Please give back word for word the lines of the material below between the line containing "## 1. The starting structure" and the line containing "One launch serves", inclusive.

*** Data extract Section Begins ***

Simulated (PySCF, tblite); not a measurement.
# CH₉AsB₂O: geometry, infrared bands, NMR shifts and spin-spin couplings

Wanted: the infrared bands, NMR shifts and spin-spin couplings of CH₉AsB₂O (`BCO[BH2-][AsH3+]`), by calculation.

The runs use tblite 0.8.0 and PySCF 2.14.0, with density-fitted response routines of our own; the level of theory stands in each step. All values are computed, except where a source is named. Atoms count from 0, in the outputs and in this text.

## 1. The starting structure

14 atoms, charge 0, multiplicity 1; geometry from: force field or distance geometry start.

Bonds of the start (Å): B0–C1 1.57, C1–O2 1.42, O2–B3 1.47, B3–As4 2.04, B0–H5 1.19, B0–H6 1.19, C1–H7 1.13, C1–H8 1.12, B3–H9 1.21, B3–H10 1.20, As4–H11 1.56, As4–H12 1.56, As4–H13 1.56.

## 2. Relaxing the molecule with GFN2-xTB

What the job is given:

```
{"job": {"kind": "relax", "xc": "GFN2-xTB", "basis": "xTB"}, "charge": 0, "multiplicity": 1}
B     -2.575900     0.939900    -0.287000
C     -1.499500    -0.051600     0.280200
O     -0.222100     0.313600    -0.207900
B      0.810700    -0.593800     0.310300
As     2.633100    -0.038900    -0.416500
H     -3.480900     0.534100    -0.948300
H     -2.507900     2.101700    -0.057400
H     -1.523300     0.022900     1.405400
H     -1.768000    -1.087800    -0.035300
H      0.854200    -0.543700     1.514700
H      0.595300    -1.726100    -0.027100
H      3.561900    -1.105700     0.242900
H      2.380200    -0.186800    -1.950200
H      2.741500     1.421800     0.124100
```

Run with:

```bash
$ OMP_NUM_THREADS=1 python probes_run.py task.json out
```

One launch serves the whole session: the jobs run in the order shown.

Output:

*** Data extract Section Ends ***

--- Answer section ---
## 1. The starting structure

14 atoms, charge 0, multiplicity 1; geometry from: force field or distance geometry start.

Bonds of the start (Å): B0–C1 1.57, C1–O2 1.42, O2–B3 1.47, B3–As4 2.04, B0–H5 1.19, B0–H6 1.19, C1–H7 1.13, C1–H8 1.12, B3–H9 1.21, B3–H10 1.20, As4–H11 1.56, As4–H12 1.56, As4–H13 1.56.

## 2. Relaxing the molecule with GFN2-xTB

What the job is given:

```
{"job": {"kind": "relax", "xc": "GFN2-xTB", "basis": "xTB"}, "charge": 0, "multiplicity": 1}
B     -2.575900     0.939900    -0.287000
C     -1.499500    -0.051600     0.280200
O     -0.222100     0.313600    -0.207900
B      0.810700    -0.593800     0.310300
As     2.633100    -0.038900    -0.416500
H     -3.480900     0.534100    -0.948300
H     -2.507900     2.101700    -0.057400
H     -1.523300     0.022900     1.405400
H     -1.768000    -1.087800    -0.035300
H      0.854200    -0.543700     1.514700
H      0.595300    -1.726100    -0.027100
H      3.561900    -1.105700     0.242900
H      2.380200    -0.186800    -1.950200
H      2.741500     1.421800     0.124100
```

Run with:

```bash
$ OMP_NUM_THREADS=1 python probes_run.py task.json out
```

One launch serves the whole session: the jobs run in the order shown.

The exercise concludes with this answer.